## Action item
From the first line of the data below through the line holding "Settings that differ: TiAl: density", write out each line exactly as it stands.

## Material supplied
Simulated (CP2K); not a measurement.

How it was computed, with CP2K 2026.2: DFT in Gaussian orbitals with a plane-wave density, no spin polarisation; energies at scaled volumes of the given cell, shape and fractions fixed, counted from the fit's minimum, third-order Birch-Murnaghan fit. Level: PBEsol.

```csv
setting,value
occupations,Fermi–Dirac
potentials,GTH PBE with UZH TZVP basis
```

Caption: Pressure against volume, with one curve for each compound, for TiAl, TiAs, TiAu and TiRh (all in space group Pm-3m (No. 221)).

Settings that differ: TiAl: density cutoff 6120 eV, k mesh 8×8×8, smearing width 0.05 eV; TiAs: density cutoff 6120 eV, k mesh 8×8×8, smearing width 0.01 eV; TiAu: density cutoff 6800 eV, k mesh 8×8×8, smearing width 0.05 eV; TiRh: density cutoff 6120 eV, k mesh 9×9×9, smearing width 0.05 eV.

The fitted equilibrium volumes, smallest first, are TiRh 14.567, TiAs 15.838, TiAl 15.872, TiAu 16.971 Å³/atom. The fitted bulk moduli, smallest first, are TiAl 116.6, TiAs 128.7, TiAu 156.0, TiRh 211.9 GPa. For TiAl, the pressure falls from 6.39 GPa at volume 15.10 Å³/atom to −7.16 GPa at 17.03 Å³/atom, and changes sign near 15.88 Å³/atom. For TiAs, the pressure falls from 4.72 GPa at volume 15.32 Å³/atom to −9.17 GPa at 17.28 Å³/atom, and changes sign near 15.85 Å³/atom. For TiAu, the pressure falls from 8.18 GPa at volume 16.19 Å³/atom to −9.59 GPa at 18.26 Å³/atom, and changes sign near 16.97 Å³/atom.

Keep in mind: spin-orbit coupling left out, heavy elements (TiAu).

## Task response
Simulated (CP2K); not a measurement.

How it was computed, with CP2K 2026.2: DFT in Gaussian orbitals with a plane-wave density, no spin polarisation; energies at scaled volumes of the given cell, shape and fractions fixed, counted from the fit's minimum, third-order Birch-Murnaghan fit. Level: PBEsol.

```csv
setting,value
occupations,Fermi–Dirac
potentials,GTH PBE with UZH TZVP basis
```

Caption: Pressure against volume, with one curve for each compound, for TiAl, TiAs, TiAu and TiRh (all in space group Pm-3m (No. 221)).

Settings that differ: TiAl: density cutoff 6120 eV, k mesh 8×8×8, smearing width 0.05 eV; TiAs: density cutoff 6120 eV, k mesh 8×8×8, smearing width 0.01 eV; TiAu: density cutoff 6800 eV, k mesh 8×8×8, smearing width 0.05 eV; TiRh: density cutoff 6120 eV, k mesh 9×9×9, smearing width 0.05 eV.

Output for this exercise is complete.